# ACTION ITEM
Every entry must be repeated exactly in the answer.

GIVEN DATA Block Start

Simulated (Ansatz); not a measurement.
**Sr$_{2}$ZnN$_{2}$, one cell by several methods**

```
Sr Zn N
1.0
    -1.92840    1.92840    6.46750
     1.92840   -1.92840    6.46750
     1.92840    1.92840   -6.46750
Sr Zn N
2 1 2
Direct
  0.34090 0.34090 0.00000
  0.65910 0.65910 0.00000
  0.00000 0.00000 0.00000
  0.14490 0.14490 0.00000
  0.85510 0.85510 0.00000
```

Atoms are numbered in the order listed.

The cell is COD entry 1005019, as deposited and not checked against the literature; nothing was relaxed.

GIVEN DATA Block End

# WRITTEN ANSWER
Simulated (Ansatz); not a measurement.
**Sr$_{2}$ZnN$_{2}$, one cell by several methods**

```
Sr Zn N
1.0
    -1.92840    1.92840    6.46750
     1.92840   -1.92840    6.46750
     1.92840    1.92840   -6.46750
Sr Zn N
2 1 2
Direct
  0.34090 0.34090 0.00000
  0.65910 0.65910 0.00000
  0.00000 0.00000 0.00000
  0.14490 0.14490 0.00000
  0.85510 0.85510 0.00000
```

Atoms are numbered in the order listed.

The cell is COD entry 1005019, as deposited and not checked against the literature; nothing was relaxed.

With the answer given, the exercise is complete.